Reproduce the records word for word, from the first line to the line containing "Molecular dynamics of".

DATA FOR ANALYSIS Block Start
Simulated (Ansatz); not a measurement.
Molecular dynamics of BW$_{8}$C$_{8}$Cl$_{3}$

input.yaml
DATA FOR ANALYSIS Block End

- [TASK OUTPUT]
Simulated (Ansatz); not a measurement.
Molecular dynamics of BW$_{8}$C$_{8}$Cl$_{3}$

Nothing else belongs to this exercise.